§ **Assignment**
Your task is to quote the listing below exactly, beginning with its first line and ending on the line bearing "The relaxation runs".

[Start of section]

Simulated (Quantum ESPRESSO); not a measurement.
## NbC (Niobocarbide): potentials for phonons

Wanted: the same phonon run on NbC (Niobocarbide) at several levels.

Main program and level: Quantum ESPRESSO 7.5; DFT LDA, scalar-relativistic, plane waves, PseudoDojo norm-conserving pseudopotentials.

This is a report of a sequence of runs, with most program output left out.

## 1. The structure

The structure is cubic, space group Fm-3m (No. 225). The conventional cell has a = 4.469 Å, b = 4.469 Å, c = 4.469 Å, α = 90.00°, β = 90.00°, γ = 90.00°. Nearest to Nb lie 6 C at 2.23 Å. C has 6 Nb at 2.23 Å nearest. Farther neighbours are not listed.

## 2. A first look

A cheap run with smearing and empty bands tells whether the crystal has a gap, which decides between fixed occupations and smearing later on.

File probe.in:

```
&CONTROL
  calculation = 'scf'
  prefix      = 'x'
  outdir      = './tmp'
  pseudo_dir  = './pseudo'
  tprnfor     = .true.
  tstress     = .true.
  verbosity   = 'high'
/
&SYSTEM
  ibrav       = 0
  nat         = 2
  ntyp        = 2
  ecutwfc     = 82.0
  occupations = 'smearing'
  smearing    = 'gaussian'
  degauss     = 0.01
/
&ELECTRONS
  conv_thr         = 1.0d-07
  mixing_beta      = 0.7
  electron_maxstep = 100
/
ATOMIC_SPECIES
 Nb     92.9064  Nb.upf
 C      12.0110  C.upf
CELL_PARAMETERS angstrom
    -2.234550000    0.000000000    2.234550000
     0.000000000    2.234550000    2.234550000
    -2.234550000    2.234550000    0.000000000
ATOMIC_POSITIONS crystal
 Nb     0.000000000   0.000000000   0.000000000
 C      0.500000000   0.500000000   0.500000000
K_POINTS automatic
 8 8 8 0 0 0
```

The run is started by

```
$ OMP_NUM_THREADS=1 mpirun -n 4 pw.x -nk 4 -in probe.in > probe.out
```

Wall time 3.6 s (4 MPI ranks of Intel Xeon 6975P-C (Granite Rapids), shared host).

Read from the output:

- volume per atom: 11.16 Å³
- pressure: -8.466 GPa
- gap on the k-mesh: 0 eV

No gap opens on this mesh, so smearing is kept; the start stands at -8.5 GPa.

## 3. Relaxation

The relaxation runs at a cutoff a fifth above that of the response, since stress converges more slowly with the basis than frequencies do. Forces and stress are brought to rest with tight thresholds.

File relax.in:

[End of section]

§ **Task answer**
Simulated (Quantum ESPRESSO); not a measurement.
## NbC (Niobocarbide): potentials for phonons

Wanted: the same phonon run on NbC (Niobocarbide) at several levels.

Main program and level: Quantum ESPRESSO 7.5; DFT LDA, scalar-relativistic, plane waves, PseudoDojo norm-conserving pseudopotentials.

This is a report of a sequence of runs, with most program output left out.

## 1. The structure

The structure is cubic, space group Fm-3m (No. 225). The conventional cell has a = 4.469 Å, b = 4.469 Å, c = 4.469 Å, α = 90.00°, β = 90.00°, γ = 90.00°. Nearest to Nb lie 6 C at 2.23 Å. C has 6 Nb at 2.23 Å nearest. Farther neighbours are not listed.

## 2. A first look

A cheap run with smearing and empty bands tells whether the crystal has a gap, which decides between fixed occupations and smearing later on.

File probe.in:

```
&CONTROL
  calculation = 'scf'
  prefix      = 'x'
  outdir      = './tmp'
  pseudo_dir  = './pseudo'
  tprnfor     = .true.
  tstress     = .true.
  verbosity   = 'high'
/
&SYSTEM
  ibrav       = 0
  nat         = 2
  ntyp        = 2
  ecutwfc     = 82.0
  occupations = 'smearing'
  smearing    = 'gaussian'
  degauss     = 0.01
/
&ELECTRONS
  conv_thr         = 1.0d-07
  mixing_beta      = 0.7
  electron_maxstep = 100
/
ATOMIC_SPECIES
 Nb     92.9064  Nb.upf
 C      12.0110  C.upf
CELL_PARAMETERS angstrom
    -2.234550000    0.000000000    2.234550000
     0.000000000    2.234550000    2.234550000
    -2.234550000    2.234550000    0.000000000
ATOMIC_POSITIONS crystal
 Nb     0.000000000   0.000000000   0.000000000
 C      0.500000000   0.500000000   0.500000000
K_POINTS automatic
 8 8 8 0 0 0
```

The run is started by

```
$ OMP_NUM_THREADS=1 mpirun -n 4 pw.x -nk 4 -in probe.in > probe.out
```

Wall time 3.6 s (4 MPI ranks of Intel Xeon 6975P-C (Granite Rapids), shared host).

Read from the output:

- volume per atom: 11.16 Å³
- pressure: -8.466 GPa
- gap on the k-mesh: 0 eV

No gap opens on this mesh, so smearing is kept; the start stands at -8.5 GPa.

## 3. Relaxation

The relaxation runs at a cutoff a fifth above that of the response, since stress converges more slowly with the basis than frequencies do. Forces and stress are brought to rest with tight thresholds.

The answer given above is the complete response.